━━━━━━━━━━

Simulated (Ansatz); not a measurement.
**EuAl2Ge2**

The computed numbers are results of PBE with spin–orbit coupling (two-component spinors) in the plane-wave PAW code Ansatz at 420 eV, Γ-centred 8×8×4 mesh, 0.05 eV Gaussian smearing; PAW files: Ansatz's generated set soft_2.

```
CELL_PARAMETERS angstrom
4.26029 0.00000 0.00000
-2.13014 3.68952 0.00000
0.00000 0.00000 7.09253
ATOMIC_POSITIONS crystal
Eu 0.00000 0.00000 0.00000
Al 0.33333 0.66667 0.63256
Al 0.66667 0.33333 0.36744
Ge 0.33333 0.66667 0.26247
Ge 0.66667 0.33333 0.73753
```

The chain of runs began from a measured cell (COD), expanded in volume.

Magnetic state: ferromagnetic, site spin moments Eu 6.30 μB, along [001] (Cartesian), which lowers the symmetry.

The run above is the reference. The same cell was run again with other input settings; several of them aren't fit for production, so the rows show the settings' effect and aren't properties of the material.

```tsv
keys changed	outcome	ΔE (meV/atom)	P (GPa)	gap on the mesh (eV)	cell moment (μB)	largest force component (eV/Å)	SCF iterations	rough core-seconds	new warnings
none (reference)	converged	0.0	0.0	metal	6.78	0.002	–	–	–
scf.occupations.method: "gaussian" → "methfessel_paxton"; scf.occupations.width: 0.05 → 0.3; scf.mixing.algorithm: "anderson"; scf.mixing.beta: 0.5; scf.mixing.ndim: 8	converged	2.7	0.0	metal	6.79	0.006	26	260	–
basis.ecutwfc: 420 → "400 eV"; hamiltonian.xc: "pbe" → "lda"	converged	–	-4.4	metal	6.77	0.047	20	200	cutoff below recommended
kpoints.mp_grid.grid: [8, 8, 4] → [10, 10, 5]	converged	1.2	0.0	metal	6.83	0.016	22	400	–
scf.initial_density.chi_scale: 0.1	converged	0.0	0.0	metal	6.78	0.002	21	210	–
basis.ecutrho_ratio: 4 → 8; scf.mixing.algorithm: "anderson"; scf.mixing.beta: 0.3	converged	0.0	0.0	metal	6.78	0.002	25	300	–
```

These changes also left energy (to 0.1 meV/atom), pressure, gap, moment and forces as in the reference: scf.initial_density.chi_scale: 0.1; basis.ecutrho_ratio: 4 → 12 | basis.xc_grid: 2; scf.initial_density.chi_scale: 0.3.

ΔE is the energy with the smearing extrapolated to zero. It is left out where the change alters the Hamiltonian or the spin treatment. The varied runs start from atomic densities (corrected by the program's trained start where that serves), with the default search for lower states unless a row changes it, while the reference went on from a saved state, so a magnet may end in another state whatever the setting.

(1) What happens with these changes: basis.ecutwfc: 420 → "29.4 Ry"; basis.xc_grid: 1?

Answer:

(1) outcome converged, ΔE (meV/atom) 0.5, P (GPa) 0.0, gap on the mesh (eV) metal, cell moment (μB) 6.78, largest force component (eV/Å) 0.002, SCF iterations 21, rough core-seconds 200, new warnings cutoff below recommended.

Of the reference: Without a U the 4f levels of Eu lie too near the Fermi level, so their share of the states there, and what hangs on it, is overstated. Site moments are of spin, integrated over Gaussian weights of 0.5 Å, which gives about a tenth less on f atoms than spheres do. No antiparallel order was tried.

━━━━━━━━━━

Everything from the first line of the material through the line containing "Magnetic state: ferromagnetic, site" is to be printed exactly; lines after that are to be left out.

## ANSWER BOX
Simulated (Ansatz); not a measurement.
**EuAl2Ge2**

The computed numbers are results of PBE with spin–orbit coupling (two-component spinors) in the plane-wave PAW code Ansatz at 420 eV, Γ-centred 8×8×4 mesh, 0.05 eV Gaussian smearing; PAW files: Ansatz's generated set soft_2.

```
CELL_PARAMETERS angstrom
4.26029 0.00000 0.00000
-2.13014 3.68952 0.00000
0.00000 0.00000 7.09253
ATOMIC_POSITIONS crystal
Eu 0.00000 0.00000 0.00000
Al 0.33333 0.66667 0.63256
Al 0.66667 0.33333 0.36744
Ge 0.33333 0.66667 0.26247
Ge 0.66667 0.33333 0.73753
```

The chain of runs began from a measured cell (COD), expanded in volume.

Magnetic state: ferromagnetic, site spin moments Eu 6.30 μB, along [001] (Cartesian), which lowers the symmetry.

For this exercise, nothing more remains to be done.